WORK INSTRUCTION → In full and without error, repeat the entries below.

MATERIAL PROVIDED →

-=-=-

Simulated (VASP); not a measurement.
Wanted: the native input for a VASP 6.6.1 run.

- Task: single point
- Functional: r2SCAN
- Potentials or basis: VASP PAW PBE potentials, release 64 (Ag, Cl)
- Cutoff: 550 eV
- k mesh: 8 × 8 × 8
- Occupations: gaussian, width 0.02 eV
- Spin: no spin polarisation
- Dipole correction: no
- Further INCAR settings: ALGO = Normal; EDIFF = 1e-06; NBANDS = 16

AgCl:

-=-=-

RESPONSE AREA →
Simulated (VASP); not a measurement.
Wanted: the native input for a VASP 6.6.1 run.

- Task: single point
- Functional: r2SCAN
- Potentials or basis: VASP PAW PBE potentials, release 64 (Ag, Cl)
- Cutoff: 550 eV
- k mesh: 8 × 8 × 8
- Occupations: gaussian, width 0.02 eV
- Spin: no spin polarisation
- Dipole correction: no
- Further INCAR settings: ALGO = Normal; EDIFF = 1e-06; NBANDS = 16

AgCl:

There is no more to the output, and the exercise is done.